## Action item
Please copy out each entry, word for word.

(Beginning of Provided information)

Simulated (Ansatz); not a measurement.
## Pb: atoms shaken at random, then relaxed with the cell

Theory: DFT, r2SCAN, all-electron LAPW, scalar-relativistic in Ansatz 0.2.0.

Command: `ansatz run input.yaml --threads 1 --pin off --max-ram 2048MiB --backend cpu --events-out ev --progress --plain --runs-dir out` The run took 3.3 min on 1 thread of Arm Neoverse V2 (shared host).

(End of Provided information)

## Task response
Simulated (Ansatz); not a measurement.
## Pb: atoms shaken at random, then relaxed with the cell

Theory: DFT, r2SCAN, all-electron LAPW, scalar-relativistic in Ansatz 0.2.0.

Command: `ansatz run input.yaml --threads 1 --pin off --max-ram 2048MiB --backend cpu --events-out ev --progress --plain --runs-dir out` The run took 3.3 min on 1 thread of Arm Neoverse V2 (shared host).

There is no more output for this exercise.